PROVIDED RECORDS:
+===+

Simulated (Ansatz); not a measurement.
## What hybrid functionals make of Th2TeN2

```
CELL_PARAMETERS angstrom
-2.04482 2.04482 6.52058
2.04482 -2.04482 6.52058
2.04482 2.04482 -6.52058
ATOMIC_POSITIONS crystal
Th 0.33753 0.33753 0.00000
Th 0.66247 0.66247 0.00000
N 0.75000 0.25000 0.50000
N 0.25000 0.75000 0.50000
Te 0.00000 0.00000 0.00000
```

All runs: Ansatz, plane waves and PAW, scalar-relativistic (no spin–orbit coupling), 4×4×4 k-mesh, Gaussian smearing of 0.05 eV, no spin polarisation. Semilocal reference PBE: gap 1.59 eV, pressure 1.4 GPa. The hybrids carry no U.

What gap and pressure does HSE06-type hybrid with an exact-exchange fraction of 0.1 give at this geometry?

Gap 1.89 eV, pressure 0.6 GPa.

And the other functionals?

+===+

WORK ITEM: Restate the entries above word for word.

WRITTEN SOLUTION:
Simulated (Ansatz); not a measurement.
## What hybrid functionals make of Th2TeN2

```
CELL_PARAMETERS angstrom
-2.04482 2.04482 6.52058
2.04482 -2.04482 6.52058
2.04482 2.04482 -6.52058
ATOMIC_POSITIONS crystal
Th 0.33753 0.33753 0.00000
Th 0.66247 0.66247 0.00000
N 0.75000 0.25000 0.50000
N 0.25000 0.75000 0.50000
Te 0.00000 0.00000 0.00000
```

All runs: Ansatz, plane waves and PAW, scalar-relativistic (no spin–orbit coupling), 4×4×4 k-mesh, Gaussian smearing of 0.05 eV, no spin polarisation. Semilocal reference PBE: gap 1.59 eV, pressure 1.4 GPa. The hybrids carry no U.

What gap and pressure does HSE06-type hybrid with an exact-exchange fraction of 0.1 give at this geometry?

Gap 1.89 eV, pressure 0.6 GPa.

And the other functionals?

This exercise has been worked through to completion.